### Raw data:
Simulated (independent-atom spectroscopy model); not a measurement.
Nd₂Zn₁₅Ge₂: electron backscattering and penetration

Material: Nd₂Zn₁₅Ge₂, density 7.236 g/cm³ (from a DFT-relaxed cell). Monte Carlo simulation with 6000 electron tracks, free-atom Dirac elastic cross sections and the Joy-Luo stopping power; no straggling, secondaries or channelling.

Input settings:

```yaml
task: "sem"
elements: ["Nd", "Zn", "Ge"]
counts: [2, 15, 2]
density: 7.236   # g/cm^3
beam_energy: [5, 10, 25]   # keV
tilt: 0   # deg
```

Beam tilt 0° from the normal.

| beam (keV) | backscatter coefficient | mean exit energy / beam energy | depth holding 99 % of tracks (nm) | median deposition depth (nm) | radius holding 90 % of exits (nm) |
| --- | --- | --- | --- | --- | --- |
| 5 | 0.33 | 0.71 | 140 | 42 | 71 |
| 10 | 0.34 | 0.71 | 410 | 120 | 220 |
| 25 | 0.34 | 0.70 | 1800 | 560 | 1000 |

### Action item:
Generate an exact reproduction of all entries.

### Your solution:
Simulated (independent-atom spectroscopy model); not a measurement.
Nd₂Zn₁₅Ge₂: electron backscattering and penetration

Material: Nd₂Zn₁₅Ge₂, density 7.236 g/cm³ (from a DFT-relaxed cell). Monte Carlo simulation with 6000 electron tracks, free-atom Dirac elastic cross sections and the Joy-Luo stopping power; no straggling, secondaries or channelling.

Input settings:

```yaml
task: "sem"
elements: ["Nd", "Zn", "Ge"]
counts: [2, 15, 2]
density: 7.236   # g/cm^3
beam_energy: [5, 10, 25]   # keV
tilt: 0   # deg
```

Beam tilt 0° from the normal.

| beam (keV) | backscatter coefficient | mean exit energy / beam energy | depth holding 99 % of tracks (nm) | median deposition depth (nm) | radius holding 90 % of exits (nm) |
| --- | --- | --- | --- | --- | --- |
| 5 | 0.33 | 0.71 | 140 | 42 | 71 |
| 10 | 0.34 | 0.71 | 410 | 120 | 220 |
| 25 | 0.34 | 0.70 | 1800 | 560 | 1000 |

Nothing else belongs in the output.